§ **Provided records**
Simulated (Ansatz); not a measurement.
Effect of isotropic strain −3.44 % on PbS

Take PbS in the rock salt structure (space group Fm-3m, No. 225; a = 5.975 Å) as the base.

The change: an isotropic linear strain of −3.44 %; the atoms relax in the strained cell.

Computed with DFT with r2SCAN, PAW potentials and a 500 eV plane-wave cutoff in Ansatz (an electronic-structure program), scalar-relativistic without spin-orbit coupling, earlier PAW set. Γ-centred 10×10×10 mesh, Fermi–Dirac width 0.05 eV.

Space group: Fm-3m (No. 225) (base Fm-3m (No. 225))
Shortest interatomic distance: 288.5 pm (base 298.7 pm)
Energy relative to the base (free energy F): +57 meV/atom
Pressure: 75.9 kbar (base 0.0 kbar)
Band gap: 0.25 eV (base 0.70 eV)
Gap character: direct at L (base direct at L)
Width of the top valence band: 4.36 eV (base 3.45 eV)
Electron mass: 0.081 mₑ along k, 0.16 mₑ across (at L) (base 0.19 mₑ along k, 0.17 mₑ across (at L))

§ **Exercise**
From the listing above, return the lines starting at the one with "Energy relative to" and ending at the one with "Width of the", both kept, exactly as they appear and nothing more.

§ **Written answer**
Energy relative to the base (free energy F): +57 meV/atom
Pressure: 75.9 kbar (base 0.0 kbar)
Band gap: 0.25 eV (base 0.70 eV)
Gap character: direct at L (base direct at L)
Width of the top valence band: 4.36 eV (base 3.45 eV)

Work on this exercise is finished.